DATASET EXTRACT:
Segment Open

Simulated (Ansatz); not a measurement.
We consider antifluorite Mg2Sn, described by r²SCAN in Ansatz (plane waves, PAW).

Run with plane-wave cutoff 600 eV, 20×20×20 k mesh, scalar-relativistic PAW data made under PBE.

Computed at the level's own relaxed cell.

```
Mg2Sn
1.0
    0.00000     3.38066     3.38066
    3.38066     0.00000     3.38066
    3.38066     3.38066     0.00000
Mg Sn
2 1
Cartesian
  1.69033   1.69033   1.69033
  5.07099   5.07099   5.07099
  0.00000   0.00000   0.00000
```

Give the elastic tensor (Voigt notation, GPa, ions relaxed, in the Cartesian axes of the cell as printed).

Segment Closed

WORK ITEM: Transcribe the material above in full, keeping every word.

WRITTEN REPLY:
Simulated (Ansatz); not a measurement.
We consider antifluorite Mg2Sn, described by r²SCAN in Ansatz (plane waves, PAW).

Run with plane-wave cutoff 600 eV, 20×20×20 k mesh, scalar-relativistic PAW data made under PBE.

Computed at the level's own relaxed cell.

```
Mg2Sn
1.0
    0.00000     3.38066     3.38066
    3.38066     0.00000     3.38066
    3.38066     3.38066     0.00000
Mg Sn
2 1
Cartesian
  1.69033   1.69033   1.69033
  5.07099   5.07099   5.07099
  0.00000   0.00000   0.00000
```

Give the elastic tensor (Voigt notation, GPa, ions relaxed, in the Cartesian axes of the cell as printed).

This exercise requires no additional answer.